_Activity_. Please set down the records exactly, keeping every line.

- Opening Delimiter -

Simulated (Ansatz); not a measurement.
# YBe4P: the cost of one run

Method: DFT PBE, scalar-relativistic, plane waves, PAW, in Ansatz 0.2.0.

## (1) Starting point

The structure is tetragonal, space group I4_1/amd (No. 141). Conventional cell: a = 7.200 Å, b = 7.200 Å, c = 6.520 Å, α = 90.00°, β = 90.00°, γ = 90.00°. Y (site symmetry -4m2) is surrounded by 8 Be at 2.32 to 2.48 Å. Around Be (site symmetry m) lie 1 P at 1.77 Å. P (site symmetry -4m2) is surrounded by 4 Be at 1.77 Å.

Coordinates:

- Closing Delimiter -

_Exercise answer_.
Simulated (Ansatz); not a measurement.
# YBe4P: the cost of one run

Method: DFT PBE, scalar-relativistic, plane waves, PAW, in Ansatz 0.2.0.

## (1) Starting point

The structure is tetragonal, space group I4_1/amd (No. 141). Conventional cell: a = 7.200 Å, b = 7.200 Å, c = 6.520 Å, α = 90.00°, β = 90.00°, γ = 90.00°. Y (site symmetry -4m2) is surrounded by 8 Be at 2.32 to 2.48 Å. Around Be (site symmetry m) lie 1 P at 1.77 Å. P (site symmetry -4m2) is surrounded by 4 Be at 1.77 Å.

Coordinates:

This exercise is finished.